TASK ITEM ->
When you reach the line containing "Ansatz 0.2.0; DFT" in the records below, start copying exactly, and stop once you have copied the line containing "So far, highest".

□ □ □ □ □ □ □

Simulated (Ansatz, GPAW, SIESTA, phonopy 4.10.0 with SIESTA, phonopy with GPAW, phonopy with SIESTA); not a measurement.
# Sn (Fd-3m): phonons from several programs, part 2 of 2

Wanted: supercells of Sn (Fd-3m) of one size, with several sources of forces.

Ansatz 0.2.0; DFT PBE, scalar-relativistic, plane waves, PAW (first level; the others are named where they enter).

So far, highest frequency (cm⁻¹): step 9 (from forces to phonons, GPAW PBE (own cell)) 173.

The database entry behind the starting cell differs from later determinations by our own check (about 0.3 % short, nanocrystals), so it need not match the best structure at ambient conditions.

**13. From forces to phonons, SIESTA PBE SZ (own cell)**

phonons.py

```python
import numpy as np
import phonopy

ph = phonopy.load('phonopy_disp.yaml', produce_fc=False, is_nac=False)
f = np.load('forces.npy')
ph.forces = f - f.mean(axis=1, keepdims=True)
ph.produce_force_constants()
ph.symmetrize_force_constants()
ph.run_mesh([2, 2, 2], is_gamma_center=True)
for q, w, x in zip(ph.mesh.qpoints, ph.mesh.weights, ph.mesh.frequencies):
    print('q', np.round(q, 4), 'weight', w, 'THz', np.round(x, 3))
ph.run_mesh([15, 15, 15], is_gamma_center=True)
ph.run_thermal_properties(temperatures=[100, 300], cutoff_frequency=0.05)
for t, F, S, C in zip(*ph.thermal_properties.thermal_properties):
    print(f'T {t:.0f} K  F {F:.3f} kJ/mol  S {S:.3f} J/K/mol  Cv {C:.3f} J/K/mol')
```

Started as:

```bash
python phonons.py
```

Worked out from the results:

□ □ □ □ □ □ □

EXERCISE RESPONSE ->
Ansatz 0.2.0; DFT PBE, scalar-relativistic, plane waves, PAW (first level; the others are named where they enter).

So far, highest frequency (cm⁻¹): step 9 (from forces to phonons, GPAW PBE (own cell)) 173.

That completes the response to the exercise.